Restate each entry shown beneath this instruction, keeping its wording intact.

[[ EXTRACTED RECORDS open ]]

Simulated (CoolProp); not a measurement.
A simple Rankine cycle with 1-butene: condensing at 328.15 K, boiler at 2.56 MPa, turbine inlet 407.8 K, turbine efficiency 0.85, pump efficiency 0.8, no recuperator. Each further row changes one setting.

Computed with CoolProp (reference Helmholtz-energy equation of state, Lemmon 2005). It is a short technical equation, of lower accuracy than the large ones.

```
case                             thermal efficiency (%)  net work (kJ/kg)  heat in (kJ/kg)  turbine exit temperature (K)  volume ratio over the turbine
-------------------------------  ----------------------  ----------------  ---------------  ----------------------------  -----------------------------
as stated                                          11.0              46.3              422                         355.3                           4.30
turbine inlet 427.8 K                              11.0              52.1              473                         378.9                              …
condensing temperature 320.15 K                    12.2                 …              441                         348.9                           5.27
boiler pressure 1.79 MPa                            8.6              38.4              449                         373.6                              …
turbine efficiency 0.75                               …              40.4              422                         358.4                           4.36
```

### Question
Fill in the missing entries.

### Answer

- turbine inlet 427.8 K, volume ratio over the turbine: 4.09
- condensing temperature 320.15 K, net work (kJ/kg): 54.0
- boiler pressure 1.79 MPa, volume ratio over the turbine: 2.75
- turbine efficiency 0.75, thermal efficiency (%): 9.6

[[ EXTRACTED RECORDS closed ]]

### WRITTEN SOLUTION
Simulated (CoolProp); not a measurement.
A simple Rankine cycle with 1-butene: condensing at 328.15 K, boiler at 2.56 MPa, turbine inlet 407.8 K, turbine efficiency 0.85, pump efficiency 0.8, no recuperator. Each further row changes one setting.

Computed with CoolProp (reference Helmholtz-energy equation of state, Lemmon 2005). It is a short technical equation, of lower accuracy than the large ones.

```
case                             thermal efficiency (%)  net work (kJ/kg)  heat in (kJ/kg)  turbine exit temperature (K)  volume ratio over the turbine
-------------------------------  ----------------------  ----------------  ---------------  ----------------------------  -----------------------------
as stated                                          11.0              46.3              422                         355.3                           4.30
turbine inlet 427.8 K                              11.0              52.1              473                         378.9                              …
condensing temperature 320.15 K                    12.2                 …              441                         348.9                           5.27
boiler pressure 1.79 MPa                            8.6              38.4              449                         373.6                              …
turbine efficiency 0.75                               …              40.4              422                         358.4                           4.36
```

### Question
Fill in the missing entries.

### Answer

- turbine inlet 427.8 K, volume ratio over the turbine: 4.09
- condensing temperature 320.15 K, net work (kJ/kg): 54.0
- boiler pressure 1.79 MPa, volume ratio over the turbine: 2.75
- turbine efficiency 0.75, thermal efficiency (%): 9.6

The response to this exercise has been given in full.